Activity: Only an exact reprint of all the data is acceptable.

Data for analysis START

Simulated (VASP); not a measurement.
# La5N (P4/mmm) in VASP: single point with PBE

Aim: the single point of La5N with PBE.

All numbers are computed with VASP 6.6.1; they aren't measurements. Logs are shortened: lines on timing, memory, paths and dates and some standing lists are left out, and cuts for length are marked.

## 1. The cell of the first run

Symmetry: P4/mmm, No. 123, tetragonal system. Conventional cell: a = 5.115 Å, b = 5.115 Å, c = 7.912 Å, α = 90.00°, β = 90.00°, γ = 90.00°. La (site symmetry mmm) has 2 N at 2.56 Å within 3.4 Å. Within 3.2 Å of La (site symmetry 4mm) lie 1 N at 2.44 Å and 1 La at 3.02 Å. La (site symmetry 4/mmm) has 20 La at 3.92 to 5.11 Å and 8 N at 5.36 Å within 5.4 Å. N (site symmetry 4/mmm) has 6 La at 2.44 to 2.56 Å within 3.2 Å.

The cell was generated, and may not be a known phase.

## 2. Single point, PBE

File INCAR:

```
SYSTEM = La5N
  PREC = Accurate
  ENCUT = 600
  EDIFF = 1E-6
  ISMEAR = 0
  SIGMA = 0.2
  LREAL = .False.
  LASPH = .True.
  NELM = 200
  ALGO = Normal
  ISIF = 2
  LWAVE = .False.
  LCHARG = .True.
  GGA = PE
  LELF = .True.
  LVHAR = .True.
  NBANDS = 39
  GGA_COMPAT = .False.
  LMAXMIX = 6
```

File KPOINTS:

Data for analysis END

Written answer:
Simulated (VASP); not a measurement.
# La5N (P4/mmm) in VASP: single point with PBE

Aim: the single point of La5N with PBE.

All numbers are computed with VASP 6.6.1; they aren't measurements. Logs are shortened: lines on timing, memory, paths and dates and some standing lists are left out, and cuts for length are marked.

## 1. The cell of the first run

Symmetry: P4/mmm, No. 123, tetragonal system. Conventional cell: a = 5.115 Å, b = 5.115 Å, c = 7.912 Å, α = 90.00°, β = 90.00°, γ = 90.00°. La (site symmetry mmm) has 2 N at 2.56 Å within 3.4 Å. Within 3.2 Å of La (site symmetry 4mm) lie 1 N at 2.44 Å and 1 La at 3.02 Å. La (site symmetry 4/mmm) has 20 La at 3.92 to 5.11 Å and 8 N at 5.36 Å within 5.4 Å. N (site symmetry 4/mmm) has 6 La at 2.44 to 2.56 Å within 3.2 Å.

The cell was generated, and may not be a known phase.

## 2. Single point, PBE

File INCAR:

```
SYSTEM = La5N
  PREC = Accurate
  ENCUT = 600
  EDIFF = 1E-6
  ISMEAR = 0
  SIGMA = 0.2
  LREAL = .False.
  LASPH = .True.
  NELM = 200
  ALGO = Normal
  ISIF = 2
  LWAVE = .False.
  LCHARG = .True.
  GGA = PE
  LELF = .True.
  LVHAR = .True.
  NBANDS = 39
  GGA_COMPAT = .False.
  LMAXMIX = 6
```

File KPOINTS:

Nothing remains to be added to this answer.